> _Entries provided_
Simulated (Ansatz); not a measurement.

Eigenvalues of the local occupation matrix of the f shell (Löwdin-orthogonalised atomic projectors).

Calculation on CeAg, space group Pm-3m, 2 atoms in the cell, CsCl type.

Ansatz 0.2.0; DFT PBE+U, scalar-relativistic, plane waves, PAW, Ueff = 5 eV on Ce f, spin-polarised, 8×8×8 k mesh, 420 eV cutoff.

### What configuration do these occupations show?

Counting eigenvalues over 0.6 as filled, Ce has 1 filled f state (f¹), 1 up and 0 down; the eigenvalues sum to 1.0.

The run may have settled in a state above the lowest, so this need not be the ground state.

> _Work task_
Set down every record above exactly as given.

> _Reply_
Simulated (Ansatz); not a measurement.

Eigenvalues of the local occupation matrix of the f shell (Löwdin-orthogonalised atomic projectors).

Calculation on CeAg, space group Pm-3m, 2 atoms in the cell, CsCl type.

Ansatz 0.2.0; DFT PBE+U, scalar-relativistic, plane waves, PAW, Ueff = 5 eV on Ce f, spin-polarised, 8×8×8 k mesh, 420 eV cutoff.

### What configuration do these occupations show?

Counting eigenvalues over 0.6 as filled, Ce has 1 filled f state (f¹), 1 up and 0 down; the eigenvalues sum to 1.0.

The run may have settled in a state above the lowest, so this need not be the ground state.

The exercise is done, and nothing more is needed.